Repeat every line of the data verbatim.

BEGIN DATA SUPPLIED

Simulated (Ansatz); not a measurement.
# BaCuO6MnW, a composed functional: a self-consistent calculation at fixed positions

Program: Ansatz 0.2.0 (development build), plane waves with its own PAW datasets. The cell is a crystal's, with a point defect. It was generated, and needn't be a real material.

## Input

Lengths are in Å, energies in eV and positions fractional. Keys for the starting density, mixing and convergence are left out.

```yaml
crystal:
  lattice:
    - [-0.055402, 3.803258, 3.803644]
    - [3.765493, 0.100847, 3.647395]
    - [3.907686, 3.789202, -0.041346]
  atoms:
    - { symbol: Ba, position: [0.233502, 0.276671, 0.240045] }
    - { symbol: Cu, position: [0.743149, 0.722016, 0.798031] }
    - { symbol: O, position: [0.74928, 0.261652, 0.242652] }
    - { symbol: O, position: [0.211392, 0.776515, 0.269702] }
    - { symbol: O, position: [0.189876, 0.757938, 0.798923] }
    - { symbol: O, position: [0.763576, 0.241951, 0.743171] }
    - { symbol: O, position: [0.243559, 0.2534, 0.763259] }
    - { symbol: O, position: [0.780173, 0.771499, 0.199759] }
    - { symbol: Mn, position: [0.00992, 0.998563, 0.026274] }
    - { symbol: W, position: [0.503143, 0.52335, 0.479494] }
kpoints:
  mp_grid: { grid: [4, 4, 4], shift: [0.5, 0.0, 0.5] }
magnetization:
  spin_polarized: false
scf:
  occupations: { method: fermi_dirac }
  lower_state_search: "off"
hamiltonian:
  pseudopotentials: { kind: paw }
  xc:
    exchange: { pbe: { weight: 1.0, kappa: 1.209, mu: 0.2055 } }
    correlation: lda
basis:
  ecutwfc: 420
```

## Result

END DATA SUPPLIED

EXERCISE RESPONSE
Simulated (Ansatz); not a measurement.
# BaCuO6MnW, a composed functional: a self-consistent calculation at fixed positions

Program: Ansatz 0.2.0 (development build), plane waves with its own PAW datasets. The cell is a crystal's, with a point defect. It was generated, and needn't be a real material.

## Input

Lengths are in Å, energies in eV and positions fractional. Keys for the starting density, mixing and convergence are left out.

```yaml
crystal:
  lattice:
    - [-0.055402, 3.803258, 3.803644]
    - [3.765493, 0.100847, 3.647395]
    - [3.907686, 3.789202, -0.041346]
  atoms:
    - { symbol: Ba, position: [0.233502, 0.276671, 0.240045] }
    - { symbol: Cu, position: [0.743149, 0.722016, 0.798031] }
    - { symbol: O, position: [0.74928, 0.261652, 0.242652] }
    - { symbol: O, position: [0.211392, 0.776515, 0.269702] }
    - { symbol: O, position: [0.189876, 0.757938, 0.798923] }
    - { symbol: O, position: [0.763576, 0.241951, 0.743171] }
    - { symbol: O, position: [0.243559, 0.2534, 0.763259] }
    - { symbol: O, position: [0.780173, 0.771499, 0.199759] }
    - { symbol: Mn, position: [0.00992, 0.998563, 0.026274] }
    - { symbol: W, position: [0.503143, 0.52335, 0.479494] }
kpoints:
  mp_grid: { grid: [4, 4, 4], shift: [0.5, 0.0, 0.5] }
magnetization:
  spin_polarized: false
scf:
  occupations: { method: fermi_dirac }
  lower_state_search: "off"
hamiltonian:
  pseudopotentials: { kind: paw }
  xc:
    exchange: { pbe: { weight: 1.0, kappa: 1.209, mu: 0.2055 } }
    correlation: lda
basis:
  ecutwfc: 420
```

## Result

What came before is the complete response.